Work task.
With the material below, print exactly the lines between the line holding "Potentials, in the" and the line holding "The job ended", inclusive. Add nothing else.

Data records.
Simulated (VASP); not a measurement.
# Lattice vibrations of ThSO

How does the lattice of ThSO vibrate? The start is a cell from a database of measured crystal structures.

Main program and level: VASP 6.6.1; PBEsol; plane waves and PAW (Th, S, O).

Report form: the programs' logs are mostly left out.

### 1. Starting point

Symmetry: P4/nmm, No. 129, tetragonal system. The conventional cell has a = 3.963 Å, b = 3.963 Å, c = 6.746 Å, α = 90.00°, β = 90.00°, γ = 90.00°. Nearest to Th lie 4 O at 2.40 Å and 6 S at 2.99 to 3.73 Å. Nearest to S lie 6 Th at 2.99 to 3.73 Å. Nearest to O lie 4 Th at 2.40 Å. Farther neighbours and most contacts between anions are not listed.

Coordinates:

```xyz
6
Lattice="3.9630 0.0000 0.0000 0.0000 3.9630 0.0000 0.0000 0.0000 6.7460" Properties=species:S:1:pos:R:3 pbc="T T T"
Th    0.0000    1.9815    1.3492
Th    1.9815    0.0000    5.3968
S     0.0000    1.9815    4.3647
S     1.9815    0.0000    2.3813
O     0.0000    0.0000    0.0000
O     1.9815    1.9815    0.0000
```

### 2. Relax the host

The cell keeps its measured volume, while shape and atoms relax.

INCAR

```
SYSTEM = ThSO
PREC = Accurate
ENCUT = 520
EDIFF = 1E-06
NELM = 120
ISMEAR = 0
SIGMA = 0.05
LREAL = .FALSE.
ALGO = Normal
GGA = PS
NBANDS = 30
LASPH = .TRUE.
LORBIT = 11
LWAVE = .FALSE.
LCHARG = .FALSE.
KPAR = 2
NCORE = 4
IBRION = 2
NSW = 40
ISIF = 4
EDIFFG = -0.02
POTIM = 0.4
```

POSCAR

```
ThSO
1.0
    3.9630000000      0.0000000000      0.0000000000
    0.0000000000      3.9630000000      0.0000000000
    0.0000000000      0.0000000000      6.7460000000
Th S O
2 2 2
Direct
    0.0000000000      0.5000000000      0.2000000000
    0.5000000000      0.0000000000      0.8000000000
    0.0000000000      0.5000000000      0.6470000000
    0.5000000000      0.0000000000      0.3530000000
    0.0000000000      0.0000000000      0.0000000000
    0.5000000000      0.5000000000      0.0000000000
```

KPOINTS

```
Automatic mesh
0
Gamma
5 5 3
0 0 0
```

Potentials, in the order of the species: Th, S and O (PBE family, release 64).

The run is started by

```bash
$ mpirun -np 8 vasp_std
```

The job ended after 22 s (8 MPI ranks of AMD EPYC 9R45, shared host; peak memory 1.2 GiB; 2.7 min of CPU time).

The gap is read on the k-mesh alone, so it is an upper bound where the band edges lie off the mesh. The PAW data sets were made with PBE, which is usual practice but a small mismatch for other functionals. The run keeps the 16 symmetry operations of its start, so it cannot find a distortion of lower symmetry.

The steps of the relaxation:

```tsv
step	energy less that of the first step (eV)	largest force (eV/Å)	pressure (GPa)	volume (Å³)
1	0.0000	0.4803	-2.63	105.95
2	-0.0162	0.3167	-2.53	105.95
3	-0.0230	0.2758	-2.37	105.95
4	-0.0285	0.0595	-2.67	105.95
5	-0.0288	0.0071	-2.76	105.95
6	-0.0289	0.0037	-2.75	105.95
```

Exercise output.
Potentials, in the order of the species: Th, S and O (PBE family, release 64).

The run is started by

```bash
$ mpirun -np 8 vasp_std
```

The job ended after 22 s (8 MPI ranks of AMD EPYC 9R45, shared host; peak memory 1.2 GiB; 2.7 min of CPU time).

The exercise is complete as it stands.